═══ AVAILABLE DATA

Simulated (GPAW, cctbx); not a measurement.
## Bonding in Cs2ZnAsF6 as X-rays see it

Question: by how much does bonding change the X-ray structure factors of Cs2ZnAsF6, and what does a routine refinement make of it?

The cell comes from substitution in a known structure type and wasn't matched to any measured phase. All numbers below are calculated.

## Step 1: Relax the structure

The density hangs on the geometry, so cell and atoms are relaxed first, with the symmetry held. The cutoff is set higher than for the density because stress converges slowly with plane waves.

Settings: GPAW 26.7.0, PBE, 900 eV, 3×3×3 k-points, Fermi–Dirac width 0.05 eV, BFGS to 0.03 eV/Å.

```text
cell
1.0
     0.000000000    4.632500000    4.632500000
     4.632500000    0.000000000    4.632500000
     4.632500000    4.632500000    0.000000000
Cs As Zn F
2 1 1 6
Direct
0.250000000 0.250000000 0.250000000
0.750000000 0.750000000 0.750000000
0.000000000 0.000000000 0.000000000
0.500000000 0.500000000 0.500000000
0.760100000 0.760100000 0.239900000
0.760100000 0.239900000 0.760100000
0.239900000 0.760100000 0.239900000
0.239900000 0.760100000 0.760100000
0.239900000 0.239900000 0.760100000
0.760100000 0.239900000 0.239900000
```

══════

ACTION ITEM: Beginning with the opening line above, retype the records exactly through the line with "## Step 1: Relax the structure", both ends included.

TASK ANSWER:
Simulated (GPAW, cctbx); not a measurement.
## Bonding in Cs2ZnAsF6 as X-rays see it

Question: by how much does bonding change the X-ray structure factors of Cs2ZnAsF6, and what does a routine refinement make of it?

The cell comes from substitution in a known structure type and wasn't matched to any measured phase. All numbers below are calculated.

## Step 1: Relax the structure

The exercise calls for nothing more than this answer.